» **Work item**:
Could you restate the entries below word for word?

» **Dataset**:
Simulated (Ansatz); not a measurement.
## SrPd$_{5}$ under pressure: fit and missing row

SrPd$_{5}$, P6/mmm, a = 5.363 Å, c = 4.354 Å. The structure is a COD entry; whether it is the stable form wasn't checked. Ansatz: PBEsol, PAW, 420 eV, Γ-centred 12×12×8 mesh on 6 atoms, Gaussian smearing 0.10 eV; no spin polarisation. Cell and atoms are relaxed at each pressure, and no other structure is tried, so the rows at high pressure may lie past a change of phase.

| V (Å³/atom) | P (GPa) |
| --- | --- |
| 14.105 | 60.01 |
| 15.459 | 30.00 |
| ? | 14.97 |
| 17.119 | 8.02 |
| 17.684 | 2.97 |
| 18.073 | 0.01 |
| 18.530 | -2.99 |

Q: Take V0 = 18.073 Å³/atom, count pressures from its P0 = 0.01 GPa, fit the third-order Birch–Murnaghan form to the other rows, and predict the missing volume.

» **Answer box**:
Simulated (Ansatz); not a measurement.
## SrPd$_{5}$ under pressure: fit and missing row

SrPd$_{5}$, P6/mmm, a = 5.363 Å, c = 4.354 Å. The structure is a COD entry; whether it is the stable form wasn't checked. Ansatz: PBEsol, PAW, 420 eV, Γ-centred 12×12×8 mesh on 6 atoms, Gaussian smearing 0.10 eV; no spin polarisation. Cell and atoms are relaxed at each pressure, and no other structure is tried, so the rows at high pressure may lie past a change of phase.

| V (Å³/atom) | P (GPa) |
| --- | --- |
| 14.105 | 60.01 |
| 15.459 | 30.00 |
| ? | 14.97 |
| 17.119 | 8.02 |
| 17.684 | 2.97 |
| 18.073 | 0.01 |
| 18.530 | -2.99 |

Q: Take V0 = 18.073 Å³/atom, count pressures from its P0 = 0.01 GPa, fit the third-order Birch–Murnaghan form to the other rows, and predict the missing volume.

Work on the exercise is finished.